#### SUPPLIED MATERIAL:
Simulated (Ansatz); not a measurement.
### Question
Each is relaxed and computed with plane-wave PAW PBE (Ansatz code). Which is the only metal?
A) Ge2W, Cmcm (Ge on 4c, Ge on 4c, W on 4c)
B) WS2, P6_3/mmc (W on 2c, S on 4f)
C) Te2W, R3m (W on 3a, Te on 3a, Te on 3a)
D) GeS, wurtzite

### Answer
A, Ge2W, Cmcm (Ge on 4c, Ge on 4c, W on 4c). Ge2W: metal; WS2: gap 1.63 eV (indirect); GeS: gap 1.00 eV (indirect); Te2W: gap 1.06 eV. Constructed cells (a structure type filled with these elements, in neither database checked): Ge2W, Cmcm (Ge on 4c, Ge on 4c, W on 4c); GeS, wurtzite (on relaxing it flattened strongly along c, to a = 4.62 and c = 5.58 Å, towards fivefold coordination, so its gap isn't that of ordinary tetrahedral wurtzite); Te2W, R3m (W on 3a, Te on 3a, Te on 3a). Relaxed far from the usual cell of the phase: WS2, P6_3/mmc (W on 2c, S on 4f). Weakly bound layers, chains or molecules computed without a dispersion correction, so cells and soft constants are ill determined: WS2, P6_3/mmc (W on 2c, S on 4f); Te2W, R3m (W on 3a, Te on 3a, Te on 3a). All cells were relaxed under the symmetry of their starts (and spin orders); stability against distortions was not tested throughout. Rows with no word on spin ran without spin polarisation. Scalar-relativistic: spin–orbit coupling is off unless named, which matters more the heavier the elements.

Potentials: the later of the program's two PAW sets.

#### WORK ITEM:
Begin at the first line of the material above. Transcribe each line exactly, ending with the line that contains "A, Ge2W, Cmcm".

#### YOUR RESPONSE:
Simulated (Ansatz); not a measurement.
### Question
Each is relaxed and computed with plane-wave PAW PBE (Ansatz code). Which is the only metal?
A) Ge2W, Cmcm (Ge on 4c, Ge on 4c, W on 4c)
B) WS2, P6_3/mmc (W on 2c, S on 4f)
C) Te2W, R3m (W on 3a, Te on 3a, Te on 3a)
D) GeS, wurtzite

### Answer
A, Ge2W, Cmcm (Ge on 4c, Ge on 4c, W on 4c). Ge2W: metal; WS2: gap 1.63 eV (indirect); GeS: gap 1.00 eV (indirect); Te2W: gap 1.06 eV. Constructed cells (a structure type filled with these elements, in neither database checked): Ge2W, Cmcm (Ge on 4c, Ge on 4c, W on 4c); GeS, wurtzite (on relaxing it flattened strongly along c, to a = 4.62 and c = 5.58 Å, towards fivefold coordination, so its gap isn't that of ordinary tetrahedral wurtzite); Te2W, R3m (W on 3a, Te on 3a, Te on 3a). Relaxed far from the usual cell of the phase: WS2, P6_3/mmc (W on 2c, S on 4f). Weakly bound layers, chains or molecules computed without a dispersion correction, so cells and soft constants are ill determined: WS2, P6_3/mmc (W on 2c, S on 4f); Te2W, R3m (W on 3a, Te on 3a, Te on 3a). All cells were relaxed under the symmetry of their starts (and spin orders); stability against distortions was not tested throughout. Rows with no word on spin ran without spin polarisation. Scalar-relativistic: spin–orbit coupling is off unless named, which matters more the heavier the elements.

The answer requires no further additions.